Exercise:
Restate word for word the lines of the entries below, starting with the line that holds "- Free energy: -54883.9519" and ending with the line that holds "- Valence electrons: 66", and no others.

· · · · ·
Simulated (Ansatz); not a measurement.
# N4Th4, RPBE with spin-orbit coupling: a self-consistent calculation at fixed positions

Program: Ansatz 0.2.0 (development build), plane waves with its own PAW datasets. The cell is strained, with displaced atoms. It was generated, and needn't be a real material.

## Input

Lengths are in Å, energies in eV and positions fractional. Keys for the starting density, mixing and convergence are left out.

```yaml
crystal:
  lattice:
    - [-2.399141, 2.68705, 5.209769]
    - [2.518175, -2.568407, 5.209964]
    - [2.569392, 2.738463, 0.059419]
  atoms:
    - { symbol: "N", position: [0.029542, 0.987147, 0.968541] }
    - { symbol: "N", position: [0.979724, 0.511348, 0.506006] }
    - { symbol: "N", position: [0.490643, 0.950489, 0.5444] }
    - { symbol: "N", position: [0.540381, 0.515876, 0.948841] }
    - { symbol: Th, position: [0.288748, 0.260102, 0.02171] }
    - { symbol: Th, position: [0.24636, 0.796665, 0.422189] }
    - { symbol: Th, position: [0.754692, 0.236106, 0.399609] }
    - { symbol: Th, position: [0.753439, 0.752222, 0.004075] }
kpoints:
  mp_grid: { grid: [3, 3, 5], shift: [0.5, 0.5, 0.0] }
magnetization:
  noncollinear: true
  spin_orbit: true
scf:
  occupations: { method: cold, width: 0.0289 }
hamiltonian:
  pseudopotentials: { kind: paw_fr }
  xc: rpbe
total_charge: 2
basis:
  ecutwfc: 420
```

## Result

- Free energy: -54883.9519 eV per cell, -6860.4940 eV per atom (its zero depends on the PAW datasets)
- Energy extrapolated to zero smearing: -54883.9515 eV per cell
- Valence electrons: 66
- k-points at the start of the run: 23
· · · · ·

Problem solution:
- Free energy: -54883.9519 eV per cell, -6860.4940 eV per atom (its zero depends on the PAW datasets)
- Energy extrapolated to zero smearing: -54883.9515 eV per cell
- Valence electrons: 66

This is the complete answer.